———

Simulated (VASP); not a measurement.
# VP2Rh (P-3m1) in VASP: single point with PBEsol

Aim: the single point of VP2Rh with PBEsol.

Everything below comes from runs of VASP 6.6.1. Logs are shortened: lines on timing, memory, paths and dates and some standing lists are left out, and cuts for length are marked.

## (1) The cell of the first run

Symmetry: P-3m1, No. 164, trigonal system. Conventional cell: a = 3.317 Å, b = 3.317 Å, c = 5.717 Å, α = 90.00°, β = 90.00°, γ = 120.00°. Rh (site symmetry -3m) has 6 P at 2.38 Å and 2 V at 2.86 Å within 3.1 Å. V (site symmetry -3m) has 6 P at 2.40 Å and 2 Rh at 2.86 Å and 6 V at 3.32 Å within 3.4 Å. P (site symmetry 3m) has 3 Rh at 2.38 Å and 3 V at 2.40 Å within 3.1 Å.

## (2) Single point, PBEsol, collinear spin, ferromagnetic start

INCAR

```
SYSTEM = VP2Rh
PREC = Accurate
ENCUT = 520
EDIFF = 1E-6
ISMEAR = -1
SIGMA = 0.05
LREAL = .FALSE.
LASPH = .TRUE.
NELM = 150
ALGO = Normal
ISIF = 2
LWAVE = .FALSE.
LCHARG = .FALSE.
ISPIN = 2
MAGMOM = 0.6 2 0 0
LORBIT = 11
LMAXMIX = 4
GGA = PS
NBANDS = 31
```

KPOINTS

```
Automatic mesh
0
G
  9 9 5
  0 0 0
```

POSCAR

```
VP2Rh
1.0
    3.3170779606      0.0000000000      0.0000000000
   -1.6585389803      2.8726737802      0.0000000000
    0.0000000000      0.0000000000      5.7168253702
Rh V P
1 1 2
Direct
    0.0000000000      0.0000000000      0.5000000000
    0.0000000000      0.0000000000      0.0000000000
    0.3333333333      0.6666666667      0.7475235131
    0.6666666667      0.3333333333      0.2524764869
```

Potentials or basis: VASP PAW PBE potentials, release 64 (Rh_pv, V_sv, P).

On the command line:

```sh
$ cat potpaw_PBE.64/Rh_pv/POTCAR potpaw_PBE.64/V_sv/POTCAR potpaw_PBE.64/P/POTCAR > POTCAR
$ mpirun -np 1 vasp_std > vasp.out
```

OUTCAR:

———

Assignment:
Return only the lines between the one holding "# VP2Rh (P-3m1)" and the one holding "Everything below comes", inclusive, exactly as they appear above.

Task solution:
# VP2Rh (P-3m1) in VASP: single point with PBEsol

Aim: the single point of VP2Rh with PBEsol.

Everything below comes from runs of VASP 6.6.1. Logs are shortened: lines on timing, memory, paths and dates and some standing lists are left out, and cuts for length are marked.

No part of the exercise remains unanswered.